▶ _ASSIGNED TASK_
Retype the records in full, keeping each character as it is.

▶ _DATA LISTING_
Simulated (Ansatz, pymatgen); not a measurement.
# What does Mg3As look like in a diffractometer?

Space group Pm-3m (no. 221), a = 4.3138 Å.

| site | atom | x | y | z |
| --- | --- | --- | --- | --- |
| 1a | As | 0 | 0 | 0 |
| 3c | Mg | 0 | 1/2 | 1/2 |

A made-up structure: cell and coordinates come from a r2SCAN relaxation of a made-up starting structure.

▶ _TASK RESULT_
Simulated (Ansatz, pymatgen); not a measurement.
# What does Mg3As look like in a diffractometer?

Space group Pm-3m (no. 221), a = 4.3138 Å.

| site | atom | x | y | z |
| --- | --- | --- | --- | --- |
| 1a | As | 0 | 0 | 0 |
| 3c | Mg | 0 | 1/2 | 1/2 |

A made-up structure: cell and coordinates come from a r2SCAN relaxation of a made-up starting structure.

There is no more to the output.